-------- Dataset entries

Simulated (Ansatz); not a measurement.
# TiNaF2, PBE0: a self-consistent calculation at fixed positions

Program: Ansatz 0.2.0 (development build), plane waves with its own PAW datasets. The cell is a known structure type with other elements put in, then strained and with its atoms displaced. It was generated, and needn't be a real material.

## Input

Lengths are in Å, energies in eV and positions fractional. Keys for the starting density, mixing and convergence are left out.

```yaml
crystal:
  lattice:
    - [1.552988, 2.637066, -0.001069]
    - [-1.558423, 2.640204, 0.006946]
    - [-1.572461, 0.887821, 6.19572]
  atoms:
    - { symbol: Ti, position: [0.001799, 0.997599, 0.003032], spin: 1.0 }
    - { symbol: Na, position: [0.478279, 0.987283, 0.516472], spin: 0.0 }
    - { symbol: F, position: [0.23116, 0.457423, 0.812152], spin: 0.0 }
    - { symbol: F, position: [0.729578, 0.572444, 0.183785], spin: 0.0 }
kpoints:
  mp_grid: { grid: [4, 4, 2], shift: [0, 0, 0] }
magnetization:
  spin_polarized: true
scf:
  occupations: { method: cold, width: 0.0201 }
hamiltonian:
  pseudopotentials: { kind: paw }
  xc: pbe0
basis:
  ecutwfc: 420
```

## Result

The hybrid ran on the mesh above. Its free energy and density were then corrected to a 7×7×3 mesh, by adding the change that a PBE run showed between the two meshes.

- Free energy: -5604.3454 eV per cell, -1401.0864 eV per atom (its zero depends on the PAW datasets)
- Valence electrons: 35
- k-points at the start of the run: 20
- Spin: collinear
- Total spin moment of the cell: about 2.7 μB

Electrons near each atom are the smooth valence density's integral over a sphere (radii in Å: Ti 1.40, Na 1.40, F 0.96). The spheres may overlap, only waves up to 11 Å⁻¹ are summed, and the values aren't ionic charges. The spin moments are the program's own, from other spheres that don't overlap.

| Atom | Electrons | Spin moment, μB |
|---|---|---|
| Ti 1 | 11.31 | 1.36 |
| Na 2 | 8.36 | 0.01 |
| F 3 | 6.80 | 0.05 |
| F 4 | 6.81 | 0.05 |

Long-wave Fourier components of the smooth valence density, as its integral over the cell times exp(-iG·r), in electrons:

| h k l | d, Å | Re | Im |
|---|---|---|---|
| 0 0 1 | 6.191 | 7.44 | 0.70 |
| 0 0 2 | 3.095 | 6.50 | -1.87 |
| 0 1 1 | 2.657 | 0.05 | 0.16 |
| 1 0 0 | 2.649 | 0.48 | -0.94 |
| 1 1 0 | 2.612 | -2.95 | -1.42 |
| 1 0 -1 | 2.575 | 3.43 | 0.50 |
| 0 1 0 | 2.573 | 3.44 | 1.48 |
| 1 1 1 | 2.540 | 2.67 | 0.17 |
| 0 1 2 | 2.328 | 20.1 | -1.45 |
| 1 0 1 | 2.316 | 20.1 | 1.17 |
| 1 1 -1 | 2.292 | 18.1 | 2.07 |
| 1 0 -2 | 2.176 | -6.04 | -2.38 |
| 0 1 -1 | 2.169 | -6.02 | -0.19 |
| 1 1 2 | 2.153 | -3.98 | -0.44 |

----------------

Print exactly the lines above from the one with "The hybrid ran" to the one with "-6.02 | -0.19 |", including both.

The hybrid ran on the mesh above. Its free energy and density were then corrected to a 7×7×3 mesh, by adding the change that a PBE run showed between the two meshes.

- Free energy: -5604.3454 eV per cell, -1401.0864 eV per atom (its zero depends on the PAW datasets)
- Valence electrons: 35
- k-points at the start of the run: 20
- Spin: collinear
- Total spin moment of the cell: about 2.7 μB

Electrons near each atom are the smooth valence density's integral over a sphere (radii in Å: Ti 1.40, Na 1.40, F 0.96). The spheres may overlap, only waves up to 11 Å⁻¹ are summed, and the values aren't ionic charges. The spin moments are the program's own, from other spheres that don't overlap.

| Atom | Electrons | Spin moment, μB |
|---|---|---|
| Ti 1 | 11.31 | 1.36 |
| Na 2 | 8.36 | 0.01 |
| F 3 | 6.80 | 0.05 |
| F 4 | 6.81 | 0.05 |

Long-wave Fourier components of the smooth valence density, as its integral over the cell times exp(-iG·r), in electrons:

| h k l | d, Å | Re | Im |
|---|---|---|---|
| 0 0 1 | 6.191 | 7.44 | 0.70 |
| 0 0 2 | 3.095 | 6.50 | -1.87 |
| 0 1 1 | 2.657 | 0.05 | 0.16 |
| 1 0 0 | 2.649 | 0.48 | -0.94 |
| 1 1 0 | 2.612 | -2.95 | -1.42 |
| 1 0 -1 | 2.575 | 3.43 | 0.50 |
| 0 1 0 | 2.573 | 3.44 | 1.48 |
| 1 1 1 | 2.540 | 2.67 | 0.17 |
| 0 1 2 | 2.328 | 20.1 | -1.45 |
| 1 0 1 | 2.316 | 20.1 | 1.17 |
| 1 1 -1 | 2.292 | 18.1 | 2.07 |
| 1 0 -2 | 2.176 | -6.04 | -2.38 |
| 0 1 -1 | 2.169 | -6.02 | -0.19 |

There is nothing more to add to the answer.